WORK INSTRUCTION: Among the lines below, keep only those from the one containing "The calculation used" through the one containing "All energies are", and reproduce them exactly.

DATA FOR REVIEW:
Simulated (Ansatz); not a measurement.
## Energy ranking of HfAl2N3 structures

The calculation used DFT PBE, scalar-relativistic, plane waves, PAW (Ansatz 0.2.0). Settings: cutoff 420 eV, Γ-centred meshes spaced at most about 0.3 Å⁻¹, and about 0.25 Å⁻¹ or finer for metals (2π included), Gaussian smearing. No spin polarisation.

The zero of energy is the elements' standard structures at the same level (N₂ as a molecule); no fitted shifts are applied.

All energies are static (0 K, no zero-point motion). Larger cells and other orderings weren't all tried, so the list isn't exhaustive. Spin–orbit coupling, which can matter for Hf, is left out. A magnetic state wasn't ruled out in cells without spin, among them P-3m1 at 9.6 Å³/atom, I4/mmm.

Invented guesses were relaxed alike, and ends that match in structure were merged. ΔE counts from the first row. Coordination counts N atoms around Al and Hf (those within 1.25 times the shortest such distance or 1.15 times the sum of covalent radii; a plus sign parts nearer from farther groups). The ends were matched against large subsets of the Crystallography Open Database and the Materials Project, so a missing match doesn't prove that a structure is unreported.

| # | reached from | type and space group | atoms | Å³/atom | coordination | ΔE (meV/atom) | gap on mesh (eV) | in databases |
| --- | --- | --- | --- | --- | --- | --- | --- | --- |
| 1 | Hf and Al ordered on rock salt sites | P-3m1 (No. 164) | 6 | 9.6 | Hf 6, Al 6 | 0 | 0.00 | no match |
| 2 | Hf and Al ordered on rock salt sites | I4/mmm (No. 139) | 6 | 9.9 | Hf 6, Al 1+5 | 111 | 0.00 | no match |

EXERCISE OUTPUT:
The calculation used DFT PBE, scalar-relativistic, plane waves, PAW (Ansatz 0.2.0). Settings: cutoff 420 eV, Γ-centred meshes spaced at most about 0.3 Å⁻¹, and about 0.25 Å⁻¹ or finer for metals (2π included), Gaussian smearing. No spin polarisation.

The zero of energy is the elements' standard structures at the same level (N₂ as a molecule); no fitted shifts are applied.

All energies are static (0 K, no zero-point motion). Larger cells and other orderings weren't all tried, so the list isn't exhaustive. Spin–orbit coupling, which can matter for Hf, is left out. A magnetic state wasn't ruled out in cells without spin, among them P-3m1 at 9.6 Å³/atom, I4/mmm.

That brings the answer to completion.